--------

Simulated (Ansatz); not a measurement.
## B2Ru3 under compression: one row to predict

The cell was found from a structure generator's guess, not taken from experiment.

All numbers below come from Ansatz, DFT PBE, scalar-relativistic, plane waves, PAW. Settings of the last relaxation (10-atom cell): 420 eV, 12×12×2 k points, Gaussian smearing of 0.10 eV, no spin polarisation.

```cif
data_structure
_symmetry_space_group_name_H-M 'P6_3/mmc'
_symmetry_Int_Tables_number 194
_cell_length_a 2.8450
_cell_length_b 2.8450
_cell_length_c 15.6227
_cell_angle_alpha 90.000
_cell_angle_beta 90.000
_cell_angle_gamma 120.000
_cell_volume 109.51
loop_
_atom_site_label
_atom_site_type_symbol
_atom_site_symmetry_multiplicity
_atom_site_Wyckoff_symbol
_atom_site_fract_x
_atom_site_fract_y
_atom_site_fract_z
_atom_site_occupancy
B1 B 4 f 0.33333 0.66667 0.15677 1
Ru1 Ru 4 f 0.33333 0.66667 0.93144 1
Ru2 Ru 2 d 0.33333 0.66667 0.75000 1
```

--------

• _WORK REQUEST_: Word for word, repeat the data from its first line through the line with "The cell was", including both of those lines and no others.

• _EXERCISE ANSWER_:
Simulated (Ansatz); not a measurement.
## B2Ru3 under compression: one row to predict

The cell was found from a structure generator's guess, not taken from experiment.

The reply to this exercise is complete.